▶ RECORD SET
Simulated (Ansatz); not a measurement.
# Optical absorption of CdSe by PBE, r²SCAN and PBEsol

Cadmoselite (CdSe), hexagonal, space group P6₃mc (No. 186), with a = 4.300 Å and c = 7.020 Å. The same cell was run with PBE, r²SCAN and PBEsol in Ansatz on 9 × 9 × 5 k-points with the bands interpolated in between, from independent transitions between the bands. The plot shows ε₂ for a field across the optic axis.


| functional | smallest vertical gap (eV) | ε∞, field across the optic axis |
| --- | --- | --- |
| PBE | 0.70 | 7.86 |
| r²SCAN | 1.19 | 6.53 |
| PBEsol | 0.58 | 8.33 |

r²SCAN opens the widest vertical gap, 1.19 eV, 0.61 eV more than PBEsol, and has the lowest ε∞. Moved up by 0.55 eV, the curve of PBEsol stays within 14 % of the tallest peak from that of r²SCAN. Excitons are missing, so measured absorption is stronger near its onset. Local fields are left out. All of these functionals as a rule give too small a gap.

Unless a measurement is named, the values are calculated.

▶ ACTION ITEM
Take the lines above from the one containing "Cadmoselite (CdSe), hexagonal, space" down to the one containing "0.58 | 8.33 |", and transcribe them exactly, both ends included.

▶ RESPONSE BOX
Cadmoselite (CdSe), hexagonal, space group P6₃mc (No. 186), with a = 4.300 Å and c = 7.020 Å. The same cell was run with PBE, r²SCAN and PBEsol in Ansatz on 9 × 9 × 5 k-points with the bands interpolated in between, from independent transitions between the bands. The plot shows ε₂ for a field across the optic axis.


| functional | smallest vertical gap (eV) | ε∞, field across the optic axis |
| --- | --- | --- |
| PBE | 0.70 | 7.86 |
| r²SCAN | 1.19 | 6.53 |
| PBEsol | 0.58 | 8.33 |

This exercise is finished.